EXERCISE:
Of all the lines below, return only those starting with the line holding "- GFN2-xTB, ΔH°(298 K), kJ: 188" and going on through the line holding "- LDA/def2-TZVP†, ΔH°(298 K), kJ: 373", exactly as written.

(MATERIAL SUPPLIED)

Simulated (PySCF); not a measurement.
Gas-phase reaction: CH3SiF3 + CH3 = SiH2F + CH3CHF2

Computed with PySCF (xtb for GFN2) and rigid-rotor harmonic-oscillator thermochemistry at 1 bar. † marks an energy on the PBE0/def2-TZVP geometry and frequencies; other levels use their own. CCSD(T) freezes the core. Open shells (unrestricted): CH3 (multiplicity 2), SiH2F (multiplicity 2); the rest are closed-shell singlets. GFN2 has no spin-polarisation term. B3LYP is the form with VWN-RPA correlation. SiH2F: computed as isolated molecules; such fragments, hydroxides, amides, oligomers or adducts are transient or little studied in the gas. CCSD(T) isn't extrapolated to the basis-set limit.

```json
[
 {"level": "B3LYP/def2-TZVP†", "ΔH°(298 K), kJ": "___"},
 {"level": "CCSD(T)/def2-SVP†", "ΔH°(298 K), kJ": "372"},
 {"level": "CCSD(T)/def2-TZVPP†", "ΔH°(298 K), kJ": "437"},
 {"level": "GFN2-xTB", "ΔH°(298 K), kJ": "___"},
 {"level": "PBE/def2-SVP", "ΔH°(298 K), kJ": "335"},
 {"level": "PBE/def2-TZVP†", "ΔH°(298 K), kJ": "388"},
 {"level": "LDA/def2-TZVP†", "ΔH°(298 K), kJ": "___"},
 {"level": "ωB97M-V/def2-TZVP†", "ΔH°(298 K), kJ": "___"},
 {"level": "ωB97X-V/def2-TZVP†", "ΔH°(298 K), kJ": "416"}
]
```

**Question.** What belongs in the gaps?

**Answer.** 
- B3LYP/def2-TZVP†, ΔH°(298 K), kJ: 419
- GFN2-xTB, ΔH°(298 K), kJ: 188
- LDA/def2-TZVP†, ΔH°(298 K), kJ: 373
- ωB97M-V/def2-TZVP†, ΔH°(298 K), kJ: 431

(End MATERIAL SUPPLIED)

TASK SOLUTION:
- GFN2-xTB, ΔH°(298 K), kJ: 188
- LDA/def2-TZVP†, ΔH°(298 K), kJ: 373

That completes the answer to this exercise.